• Exercise: Please repeat only the stretch of records running from the first line through the line that contains "Drawn in the".

Content starts

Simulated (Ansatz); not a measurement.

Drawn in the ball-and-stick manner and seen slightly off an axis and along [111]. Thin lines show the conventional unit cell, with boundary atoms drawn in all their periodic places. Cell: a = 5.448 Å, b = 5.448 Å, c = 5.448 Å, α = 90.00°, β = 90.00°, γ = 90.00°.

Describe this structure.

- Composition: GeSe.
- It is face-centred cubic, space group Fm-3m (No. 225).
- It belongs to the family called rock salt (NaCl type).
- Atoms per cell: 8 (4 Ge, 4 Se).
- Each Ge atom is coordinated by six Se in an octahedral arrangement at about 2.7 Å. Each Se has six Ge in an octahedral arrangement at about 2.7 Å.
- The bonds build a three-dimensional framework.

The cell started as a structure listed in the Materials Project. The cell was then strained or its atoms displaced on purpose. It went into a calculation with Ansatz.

Content ends

• Task output:
Simulated (Ansatz); not a measurement.

Drawn in the ball-and-stick manner and seen slightly off an axis and along [111]. Thin lines show the conventional unit cell, with boundary atoms drawn in all their periodic places. Cell: a = 5.448 Å, b = 5.448 Å, c = 5.448 Å, α = 90.00°, β = 90.00°, γ = 90.00°.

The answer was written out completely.